▸ **ASSIGNED TASK**
For this exercise, print all of the entries exactly as given.

(DATA FOR REVIEW Opens)

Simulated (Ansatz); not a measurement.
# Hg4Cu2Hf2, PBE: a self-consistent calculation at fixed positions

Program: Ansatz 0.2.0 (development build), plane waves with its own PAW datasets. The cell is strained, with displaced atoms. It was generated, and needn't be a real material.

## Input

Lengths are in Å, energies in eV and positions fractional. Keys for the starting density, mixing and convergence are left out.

(DATA FOR REVIEW Closes)

▸ **RESPONSE**
Simulated (Ansatz); not a measurement.
# Hg4Cu2Hf2, PBE: a self-consistent calculation at fixed positions

Program: Ansatz 0.2.0 (development build), plane waves with its own PAW datasets. The cell is strained, with displaced atoms. It was generated, and needn't be a real material.

## Input

Lengths are in Å, energies in eV and positions fractional. Keys for the starting density, mixing and convergence are left out.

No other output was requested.